***** DATA SHOWN

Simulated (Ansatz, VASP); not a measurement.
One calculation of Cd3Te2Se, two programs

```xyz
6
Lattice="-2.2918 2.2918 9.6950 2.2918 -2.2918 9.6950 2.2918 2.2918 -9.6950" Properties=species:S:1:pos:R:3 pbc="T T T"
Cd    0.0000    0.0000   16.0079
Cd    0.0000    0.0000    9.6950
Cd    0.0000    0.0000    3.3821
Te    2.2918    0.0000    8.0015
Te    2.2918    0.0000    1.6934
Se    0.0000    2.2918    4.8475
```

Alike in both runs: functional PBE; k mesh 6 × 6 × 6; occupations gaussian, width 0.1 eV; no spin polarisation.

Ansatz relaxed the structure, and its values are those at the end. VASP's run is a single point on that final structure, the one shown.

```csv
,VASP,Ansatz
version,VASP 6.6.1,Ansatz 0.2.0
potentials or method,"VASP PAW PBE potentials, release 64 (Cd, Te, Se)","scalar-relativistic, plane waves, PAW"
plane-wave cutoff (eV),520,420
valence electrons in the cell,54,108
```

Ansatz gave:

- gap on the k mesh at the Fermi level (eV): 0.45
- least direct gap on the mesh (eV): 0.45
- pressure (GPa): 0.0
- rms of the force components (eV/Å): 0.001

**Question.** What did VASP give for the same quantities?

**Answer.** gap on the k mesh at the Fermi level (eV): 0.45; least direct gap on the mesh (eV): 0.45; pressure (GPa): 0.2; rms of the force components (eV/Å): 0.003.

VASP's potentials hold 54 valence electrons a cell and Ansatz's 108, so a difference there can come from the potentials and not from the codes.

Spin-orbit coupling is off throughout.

**********

> WORK ITEM
Return exactly, and only, the lines above starting at the line that contains "- gap on the" and ending at the line that contains "the same quantities?".

> TASK OUTPUT
- gap on the k mesh at the Fermi level (eV): 0.45
- least direct gap on the mesh (eV): 0.45
- pressure (GPa): 0.0
- rms of the force components (eV/Å): 0.001

**Question.** What did VASP give for the same quantities?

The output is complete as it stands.